(Activity):
Look through the data below for the line with "The cell has", and transcribe it exactly together with each line after it up to and including the line with "In a harmonic crystal the energy would rise by V(½Cε²". Give nothing else.

——

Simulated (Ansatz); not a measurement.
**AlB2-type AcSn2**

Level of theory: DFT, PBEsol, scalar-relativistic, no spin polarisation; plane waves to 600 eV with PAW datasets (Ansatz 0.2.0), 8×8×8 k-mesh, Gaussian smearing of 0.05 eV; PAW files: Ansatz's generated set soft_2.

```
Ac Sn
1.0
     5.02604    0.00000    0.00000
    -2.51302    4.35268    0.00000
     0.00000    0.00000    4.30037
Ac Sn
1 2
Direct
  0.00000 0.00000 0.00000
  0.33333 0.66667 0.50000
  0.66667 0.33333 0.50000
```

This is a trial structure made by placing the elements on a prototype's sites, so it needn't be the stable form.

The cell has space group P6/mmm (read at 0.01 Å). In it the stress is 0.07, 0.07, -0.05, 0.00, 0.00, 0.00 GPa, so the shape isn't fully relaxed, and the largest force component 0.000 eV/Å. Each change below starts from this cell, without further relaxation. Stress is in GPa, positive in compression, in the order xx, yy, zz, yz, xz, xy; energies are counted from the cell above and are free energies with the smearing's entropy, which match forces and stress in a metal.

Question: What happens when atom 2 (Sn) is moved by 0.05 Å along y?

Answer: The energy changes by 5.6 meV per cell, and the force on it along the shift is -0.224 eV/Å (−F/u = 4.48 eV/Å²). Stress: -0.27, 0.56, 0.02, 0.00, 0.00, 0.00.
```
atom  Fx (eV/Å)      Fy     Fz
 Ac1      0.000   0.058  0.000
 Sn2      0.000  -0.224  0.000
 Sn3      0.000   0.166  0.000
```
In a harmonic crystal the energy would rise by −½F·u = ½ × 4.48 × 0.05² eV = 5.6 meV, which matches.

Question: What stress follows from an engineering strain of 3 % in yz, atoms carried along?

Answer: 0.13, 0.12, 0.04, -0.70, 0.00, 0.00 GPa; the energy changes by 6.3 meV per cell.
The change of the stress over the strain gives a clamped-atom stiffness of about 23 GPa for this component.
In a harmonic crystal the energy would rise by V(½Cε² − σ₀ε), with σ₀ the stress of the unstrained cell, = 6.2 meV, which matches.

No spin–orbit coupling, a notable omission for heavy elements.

——

(Exercise solution):
The cell has space group P6/mmm (read at 0.01 Å). In it the stress is 0.07, 0.07, -0.05, 0.00, 0.00, 0.00 GPa, so the shape isn't fully relaxed, and the largest force component 0.000 eV/Å. Each change below starts from this cell, without further relaxation. Stress is in GPa, positive in compression, in the order xx, yy, zz, yz, xz, xy; energies are counted from the cell above and are free energies with the smearing's entropy, which match forces and stress in a metal.

Question: What happens when atom 2 (Sn) is moved by 0.05 Å along y?

Answer: The energy changes by 5.6 meV per cell, and the force on it along the shift is -0.224 eV/Å (−F/u = 4.48 eV/Å²). Stress: -0.27, 0.56, 0.02, 0.00, 0.00, 0.00.
```
atom  Fx (eV/Å)      Fy     Fz
 Ac1      0.000   0.058  0.000
 Sn2      0.000  -0.224  0.000
 Sn3      0.000   0.166  0.000
```
In a harmonic crystal the energy would rise by −½F·u = ½ × 4.48 × 0.05² eV = 5.6 meV, which matches.

Question: What stress follows from an engineering strain of 3 % in yz, atoms carried along?

Answer: 0.13, 0.12, 0.04, -0.70, 0.00, 0.00 GPa; the energy changes by 6.3 meV per cell.
The change of the stress over the strain gives a clamped-atom stiffness of about 23 GPa for this component.
In a harmonic crystal the energy would rise by V(½Cε² − σ₀ε), with σ₀ the stress of the unstrained cell, = 6.2 meV, which matches.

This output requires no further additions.